Listed records
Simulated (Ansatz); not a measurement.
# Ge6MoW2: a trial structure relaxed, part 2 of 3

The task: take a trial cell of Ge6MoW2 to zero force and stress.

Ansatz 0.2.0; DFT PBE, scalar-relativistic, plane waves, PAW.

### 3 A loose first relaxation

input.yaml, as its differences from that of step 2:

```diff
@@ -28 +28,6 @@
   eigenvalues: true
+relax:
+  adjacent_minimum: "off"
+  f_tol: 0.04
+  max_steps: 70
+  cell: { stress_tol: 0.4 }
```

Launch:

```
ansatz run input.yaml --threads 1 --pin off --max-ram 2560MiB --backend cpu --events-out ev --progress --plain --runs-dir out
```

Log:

Work task
The data should be printed again exactly, line for line.

Task output
Simulated (Ansatz); not a measurement.
# Ge6MoW2: a trial structure relaxed, part 2 of 3

The task: take a trial cell of Ge6MoW2 to zero force and stress.

Ansatz 0.2.0; DFT PBE, scalar-relativistic, plane waves, PAW.

### 3 A loose first relaxation

input.yaml, as its differences from that of step 2:

```diff
@@ -28 +28,6 @@
   eigenvalues: true
+relax:
+  adjacent_minimum: "off"
+  f_tol: 0.04
+  max_steps: 70
+  cell: { stress_tol: 0.4 }
```

Launch:

```
ansatz run input.yaml --threads 1 --pin off --max-ram 2560MiB --backend cpu --events-out ev --progress --plain --runs-dir out
```

Log:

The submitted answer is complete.